▶ Study material:
──────

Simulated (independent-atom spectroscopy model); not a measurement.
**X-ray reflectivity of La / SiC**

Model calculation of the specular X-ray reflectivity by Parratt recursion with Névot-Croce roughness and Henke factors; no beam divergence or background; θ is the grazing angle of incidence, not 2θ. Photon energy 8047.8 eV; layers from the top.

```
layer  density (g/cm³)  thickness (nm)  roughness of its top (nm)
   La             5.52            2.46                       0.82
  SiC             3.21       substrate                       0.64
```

──────

Please copy, without any change, the lines of the material from the first through the one containing "of La / SiC**". Write nothing else.

▶ Exercise response:
Simulated (independent-atom spectroscopy model); not a measurement.
**X-ray reflectivity of La / SiC**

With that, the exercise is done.